__DATA__:
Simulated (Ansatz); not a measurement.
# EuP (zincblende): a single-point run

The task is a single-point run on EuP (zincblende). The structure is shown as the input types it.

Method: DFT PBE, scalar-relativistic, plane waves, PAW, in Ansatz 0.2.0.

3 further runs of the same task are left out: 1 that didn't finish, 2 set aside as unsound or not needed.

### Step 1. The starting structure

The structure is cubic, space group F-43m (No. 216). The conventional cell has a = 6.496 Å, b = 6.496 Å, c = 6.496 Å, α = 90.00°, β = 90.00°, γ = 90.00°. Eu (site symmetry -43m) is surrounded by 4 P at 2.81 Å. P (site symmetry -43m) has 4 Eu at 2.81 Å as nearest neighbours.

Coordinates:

__BRIEF__: Every entry must be output again exactly as it was given.

__TASK RESULT__:
Simulated (Ansatz); not a measurement.
# EuP (zincblende): a single-point run

The task is a single-point run on EuP (zincblende). The structure is shown as the input types it.

Method: DFT PBE, scalar-relativistic, plane waves, PAW, in Ansatz 0.2.0.

3 further runs of the same task are left out: 1 that didn't finish, 2 set aside as unsound or not needed.

### Step 1. The starting structure

The structure is cubic, space group F-43m (No. 216). The conventional cell has a = 6.496 Å, b = 6.496 Å, c = 6.496 Å, α = 90.00°, β = 90.00°, γ = 90.00°. Eu (site symmetry -43m) is surrounded by 4 P at 2.81 Å. P (site symmetry -43m) has 4 Eu at 2.81 Å as nearest neighbours.

Coordinates:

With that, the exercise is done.